*-*-*

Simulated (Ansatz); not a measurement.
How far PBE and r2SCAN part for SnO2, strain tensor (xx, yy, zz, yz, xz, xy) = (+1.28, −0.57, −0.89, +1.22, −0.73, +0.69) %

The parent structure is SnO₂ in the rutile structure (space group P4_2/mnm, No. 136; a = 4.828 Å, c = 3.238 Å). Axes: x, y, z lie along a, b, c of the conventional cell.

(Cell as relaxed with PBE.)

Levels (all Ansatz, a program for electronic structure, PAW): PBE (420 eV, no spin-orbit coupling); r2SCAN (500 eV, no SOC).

*-*-*

_WORK TASK_
Your task is to transcribe the material exactly.

_PROBLEM SOLUTION_
Simulated (Ansatz); not a measurement.
How far PBE and r2SCAN part for SnO2, strain tensor (xx, yy, zz, yz, xz, xy) = (+1.28, −0.57, −0.89, +1.22, −0.73, +0.69) %

The parent structure is SnO₂ in the rutile structure (space group P4_2/mnm, No. 136; a = 4.828 Å, c = 3.238 Å). Axes: x, y, z lie along a, b, c of the conventional cell.

(Cell as relaxed with PBE.)

Levels (all Ansatz, a program for electronic structure, PAW): PBE (420 eV, no spin-orbit coupling); r2SCAN (500 eV, no SOC).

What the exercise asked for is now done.